Action item
Reproduce only the stretch of entries below that begins at the first line and ends at the line holding "# O4F4H4Cu4, a".

'''

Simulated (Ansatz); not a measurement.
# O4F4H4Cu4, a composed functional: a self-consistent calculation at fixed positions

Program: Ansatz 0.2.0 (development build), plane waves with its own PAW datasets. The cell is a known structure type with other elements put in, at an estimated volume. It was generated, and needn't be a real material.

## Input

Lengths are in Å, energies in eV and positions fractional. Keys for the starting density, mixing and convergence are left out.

'''

Written response
Simulated (Ansatz); not a measurement.
# O4F4H4Cu4, a composed functional: a self-consistent calculation at fixed positions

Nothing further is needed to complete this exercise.